▶ _Work task_: Every entry must be duplicated word for word.

BEGIN Data to examine

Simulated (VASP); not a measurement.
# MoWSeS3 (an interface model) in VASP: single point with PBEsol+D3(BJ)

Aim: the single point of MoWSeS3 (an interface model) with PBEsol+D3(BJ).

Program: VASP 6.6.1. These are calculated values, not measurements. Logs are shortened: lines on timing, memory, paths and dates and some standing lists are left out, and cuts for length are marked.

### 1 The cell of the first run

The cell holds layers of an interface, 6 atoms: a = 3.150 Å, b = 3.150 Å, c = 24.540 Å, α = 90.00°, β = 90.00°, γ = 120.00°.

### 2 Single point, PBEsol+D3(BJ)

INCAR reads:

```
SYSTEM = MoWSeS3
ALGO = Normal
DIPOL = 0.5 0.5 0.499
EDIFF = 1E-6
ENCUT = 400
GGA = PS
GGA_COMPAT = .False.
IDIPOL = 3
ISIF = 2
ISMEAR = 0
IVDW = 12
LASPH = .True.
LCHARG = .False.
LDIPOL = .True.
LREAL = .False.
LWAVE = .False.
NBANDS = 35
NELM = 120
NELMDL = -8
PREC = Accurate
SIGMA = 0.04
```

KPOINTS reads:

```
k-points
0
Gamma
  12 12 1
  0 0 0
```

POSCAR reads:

END Data to examine

▶ _Your solution_:
Simulated (VASP); not a measurement.
# MoWSeS3 (an interface model) in VASP: single point with PBEsol+D3(BJ)

Aim: the single point of MoWSeS3 (an interface model) with PBEsol+D3(BJ).

Program: VASP 6.6.1. These are calculated values, not measurements. Logs are shortened: lines on timing, memory, paths and dates and some standing lists are left out, and cuts for length are marked.

### 1 The cell of the first run

The cell holds layers of an interface, 6 atoms: a = 3.150 Å, b = 3.150 Å, c = 24.540 Å, α = 90.00°, β = 90.00°, γ = 120.00°.

### 2 Single point, PBEsol+D3(BJ)

INCAR reads:

```
SYSTEM = MoWSeS3
ALGO = Normal
DIPOL = 0.5 0.5 0.499
EDIFF = 1E-6
ENCUT = 400
GGA = PS
GGA_COMPAT = .False.
IDIPOL = 3
ISIF = 2
ISMEAR = 0
IVDW = 12
LASPH = .True.
LCHARG = .False.
LDIPOL = .True.
LREAL = .False.
LWAVE = .False.
NBANDS = 35
NELM = 120
NELMDL = -8
PREC = Accurate
SIGMA = 0.04
```

KPOINTS reads:

```
k-points
0
Gamma
  12 12 1
  0 0 0
```

POSCAR reads:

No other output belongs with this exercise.